MATERIAL SHOWN:
☆ ☆ ☆ ☆
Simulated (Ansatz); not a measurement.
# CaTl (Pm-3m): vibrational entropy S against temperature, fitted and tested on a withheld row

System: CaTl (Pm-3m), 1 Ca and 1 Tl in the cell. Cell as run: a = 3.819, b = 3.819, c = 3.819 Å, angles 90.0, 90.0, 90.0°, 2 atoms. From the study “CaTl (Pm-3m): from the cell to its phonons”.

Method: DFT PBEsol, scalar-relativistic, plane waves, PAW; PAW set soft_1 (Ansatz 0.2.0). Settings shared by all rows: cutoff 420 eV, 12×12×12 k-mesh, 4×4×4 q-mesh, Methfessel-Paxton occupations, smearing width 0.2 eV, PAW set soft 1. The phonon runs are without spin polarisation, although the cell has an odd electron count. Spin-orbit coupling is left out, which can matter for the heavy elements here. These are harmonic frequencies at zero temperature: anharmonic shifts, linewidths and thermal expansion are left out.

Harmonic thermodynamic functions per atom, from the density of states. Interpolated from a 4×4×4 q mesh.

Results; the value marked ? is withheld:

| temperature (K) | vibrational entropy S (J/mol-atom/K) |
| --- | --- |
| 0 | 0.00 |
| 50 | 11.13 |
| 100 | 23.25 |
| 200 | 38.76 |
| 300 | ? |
☆ ☆ ☆ ☆

BRIEF:
Go through the listing above and write out exactly the lines starting with the one holding "# CaTl (Pm-3m): vibrational" and running through the one holding "Method: DFT PBEsol, scalar-relativistic, plane", ends included, and no others.

RESPONSE:
# CaTl (Pm-3m): vibrational entropy S against temperature, fitted and tested on a withheld row

System: CaTl (Pm-3m), 1 Ca and 1 Tl in the cell. Cell as run: a = 3.819, b = 3.819, c = 3.819 Å, angles 90.0, 90.0, 90.0°, 2 atoms. From the study “CaTl (Pm-3m): from the cell to its phonons”.

Method: DFT PBEsol, scalar-relativistic, plane waves, PAW; PAW set soft_1 (Ansatz 0.2.0). Settings shared by all rows: cutoff 420 eV, 12×12×12 k-mesh, 4×4×4 q-mesh, Methfessel-Paxton occupations, smearing width 0.2 eV, PAW set soft 1. The phonon runs are without spin polarisation, although the cell has an odd electron count. Spin-orbit coupling is left out, which can matter for the heavy elements here. These are harmonic frequencies at zero temperature: anharmonic shifts, linewidths and thermal expansion are left out.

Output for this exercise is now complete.